Task item
Reproduce exactly the lines below from the one containing "- Energy extrapolated" through the one containing "- Spin: not polarised", including both, and nothing else.

--- START ---

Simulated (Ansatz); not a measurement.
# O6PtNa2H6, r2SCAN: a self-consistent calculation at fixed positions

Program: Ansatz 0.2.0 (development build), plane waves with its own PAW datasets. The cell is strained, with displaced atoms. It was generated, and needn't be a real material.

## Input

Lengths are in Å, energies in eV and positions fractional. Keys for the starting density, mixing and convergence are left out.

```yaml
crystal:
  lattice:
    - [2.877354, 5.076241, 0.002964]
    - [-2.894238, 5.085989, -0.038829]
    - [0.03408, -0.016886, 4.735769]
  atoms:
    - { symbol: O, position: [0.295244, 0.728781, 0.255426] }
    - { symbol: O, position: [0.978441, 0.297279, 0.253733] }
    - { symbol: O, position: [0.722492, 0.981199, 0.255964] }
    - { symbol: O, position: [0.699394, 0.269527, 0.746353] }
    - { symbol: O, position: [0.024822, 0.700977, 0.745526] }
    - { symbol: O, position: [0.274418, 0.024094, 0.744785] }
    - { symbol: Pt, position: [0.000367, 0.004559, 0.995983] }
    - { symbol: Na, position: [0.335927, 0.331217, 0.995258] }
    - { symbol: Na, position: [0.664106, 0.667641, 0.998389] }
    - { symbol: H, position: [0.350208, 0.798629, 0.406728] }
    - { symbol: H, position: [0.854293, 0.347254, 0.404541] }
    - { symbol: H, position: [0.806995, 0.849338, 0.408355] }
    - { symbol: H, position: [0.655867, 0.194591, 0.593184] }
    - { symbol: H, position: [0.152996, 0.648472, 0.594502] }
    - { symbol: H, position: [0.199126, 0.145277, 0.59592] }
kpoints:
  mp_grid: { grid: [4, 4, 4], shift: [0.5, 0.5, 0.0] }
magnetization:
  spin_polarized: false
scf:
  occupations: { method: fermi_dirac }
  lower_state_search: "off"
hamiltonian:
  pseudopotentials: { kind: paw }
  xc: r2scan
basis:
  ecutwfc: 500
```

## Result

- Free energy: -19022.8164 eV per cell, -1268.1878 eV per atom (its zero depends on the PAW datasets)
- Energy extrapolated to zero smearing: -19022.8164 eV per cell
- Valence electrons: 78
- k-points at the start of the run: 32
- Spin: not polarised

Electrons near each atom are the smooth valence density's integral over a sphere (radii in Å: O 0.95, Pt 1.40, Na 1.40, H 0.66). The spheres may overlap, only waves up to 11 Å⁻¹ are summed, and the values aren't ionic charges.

--- END ---

Worked solution
- Energy extrapolated to zero smearing: -19022.8164 eV per cell
- Valence electrons: 78
- k-points at the start of the run: 32
- Spin: not polarised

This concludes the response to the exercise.